* REQUIRED ACTION
Set down again exactly the lines of the listing below that fall between the line holding "Atoms are numbered" and the line holding "The mesh is", inclusive.

BEGIN
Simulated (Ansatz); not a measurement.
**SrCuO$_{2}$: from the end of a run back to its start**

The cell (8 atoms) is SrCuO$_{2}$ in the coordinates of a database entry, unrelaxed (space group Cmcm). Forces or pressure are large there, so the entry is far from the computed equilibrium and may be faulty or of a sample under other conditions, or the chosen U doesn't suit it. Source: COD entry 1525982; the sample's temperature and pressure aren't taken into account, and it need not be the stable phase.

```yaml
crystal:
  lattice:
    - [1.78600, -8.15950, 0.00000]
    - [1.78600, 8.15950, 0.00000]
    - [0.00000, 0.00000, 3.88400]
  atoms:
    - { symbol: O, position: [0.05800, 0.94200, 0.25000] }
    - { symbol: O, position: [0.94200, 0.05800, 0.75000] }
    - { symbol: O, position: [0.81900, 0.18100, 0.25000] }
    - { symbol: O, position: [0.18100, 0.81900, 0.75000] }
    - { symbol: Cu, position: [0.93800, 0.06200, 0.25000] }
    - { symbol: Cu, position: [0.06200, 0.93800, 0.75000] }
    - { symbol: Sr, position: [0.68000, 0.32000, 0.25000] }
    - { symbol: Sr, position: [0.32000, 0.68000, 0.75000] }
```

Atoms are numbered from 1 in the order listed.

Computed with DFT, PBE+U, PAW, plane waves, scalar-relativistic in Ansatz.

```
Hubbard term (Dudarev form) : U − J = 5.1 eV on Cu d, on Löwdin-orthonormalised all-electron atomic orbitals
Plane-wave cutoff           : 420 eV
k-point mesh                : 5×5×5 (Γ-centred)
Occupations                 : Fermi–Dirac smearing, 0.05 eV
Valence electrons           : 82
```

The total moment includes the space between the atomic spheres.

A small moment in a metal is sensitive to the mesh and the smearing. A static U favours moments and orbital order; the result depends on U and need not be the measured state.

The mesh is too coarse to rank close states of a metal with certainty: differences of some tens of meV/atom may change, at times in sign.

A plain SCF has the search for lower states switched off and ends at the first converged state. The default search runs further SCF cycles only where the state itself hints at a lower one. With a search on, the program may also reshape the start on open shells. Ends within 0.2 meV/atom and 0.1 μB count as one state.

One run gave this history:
END

* ANSWER BOX
Atoms are numbered from 1 in the order listed.

Computed with DFT, PBE+U, PAW, plane waves, scalar-relativistic in Ansatz.

```
Hubbard term (Dudarev form) : U − J = 5.1 eV on Cu d, on Löwdin-orthonormalised all-electron atomic orbitals
Plane-wave cutoff           : 420 eV
k-point mesh                : 5×5×5 (Γ-centred)
Occupations                 : Fermi–Dirac smearing, 0.05 eV
Valence electrons           : 82
```

The total moment includes the space between the atomic spheres.

A small moment in a metal is sensitive to the mesh and the smearing. A static U favours moments and orbital order; the result depends on U and need not be the measured state.

The mesh is too coarse to rank close states of a metal with certainty: differences of some tens of meV/atom may change, at times in sign.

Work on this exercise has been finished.